• _DATA TO EXAMINE_
^^^^

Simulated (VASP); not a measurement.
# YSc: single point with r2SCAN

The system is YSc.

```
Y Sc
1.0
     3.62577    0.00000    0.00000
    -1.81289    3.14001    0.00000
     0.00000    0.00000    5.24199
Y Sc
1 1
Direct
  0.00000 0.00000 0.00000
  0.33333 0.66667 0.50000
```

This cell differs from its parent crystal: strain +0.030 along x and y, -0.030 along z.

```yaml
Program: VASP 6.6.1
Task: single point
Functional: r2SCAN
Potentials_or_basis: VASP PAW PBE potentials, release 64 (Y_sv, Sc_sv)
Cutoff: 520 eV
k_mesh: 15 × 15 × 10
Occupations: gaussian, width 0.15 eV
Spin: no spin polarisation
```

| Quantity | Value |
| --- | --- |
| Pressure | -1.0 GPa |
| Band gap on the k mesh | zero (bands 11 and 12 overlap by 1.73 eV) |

^^^^

• _REQUIRED ACTION_
Return the data from the top line through the bottom line exactly.

• _TASK ANSWER_
Simulated (VASP); not a measurement.
# YSc: single point with r2SCAN

The system is YSc.

```
Y Sc
1.0
     3.62577    0.00000    0.00000
    -1.81289    3.14001    0.00000
     0.00000    0.00000    5.24199
Y Sc
1 1
Direct
  0.00000 0.00000 0.00000
  0.33333 0.66667 0.50000
```

This cell differs from its parent crystal: strain +0.030 along x and y, -0.030 along z.

```yaml
Program: VASP 6.6.1
Task: single point
Functional: r2SCAN
Potentials_or_basis: VASP PAW PBE potentials, release 64 (Y_sv, Sc_sv)
Cutoff: 520 eV
k_mesh: 15 × 15 × 10
Occupations: gaussian, width 0.15 eV
Spin: no spin polarisation
```

| Quantity | Value |
| --- | --- |
| Pressure | -1.0 GPa |
| Band gap on the k mesh | zero (bands 11 and 12 overlap by 1.73 eV) |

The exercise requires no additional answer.